### [DATA]
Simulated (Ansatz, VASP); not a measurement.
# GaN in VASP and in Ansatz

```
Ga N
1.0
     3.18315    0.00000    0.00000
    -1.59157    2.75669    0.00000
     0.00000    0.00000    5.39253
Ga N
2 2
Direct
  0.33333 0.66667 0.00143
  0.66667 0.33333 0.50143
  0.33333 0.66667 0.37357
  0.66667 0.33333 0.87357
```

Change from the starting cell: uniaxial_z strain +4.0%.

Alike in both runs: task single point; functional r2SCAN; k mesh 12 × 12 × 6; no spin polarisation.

### [WORK ITEM]
Each entry above is to be transcribed exactly as it was written.

### [RESPONSE BOX]
Simulated (Ansatz, VASP); not a measurement.
# GaN in VASP and in Ansatz

```
Ga N
1.0
     3.18315    0.00000    0.00000
    -1.59157    2.75669    0.00000
     0.00000    0.00000    5.39253
Ga N
2 2
Direct
  0.33333 0.66667 0.00143
  0.66667 0.33333 0.50143
  0.33333 0.66667 0.37357
  0.66667 0.33333 0.87357
```

Change from the starting cell: uniaxial_z strain +4.0%.

Alike in both runs: task single point; functional r2SCAN; k mesh 12 × 12 × 6; no spin polarisation.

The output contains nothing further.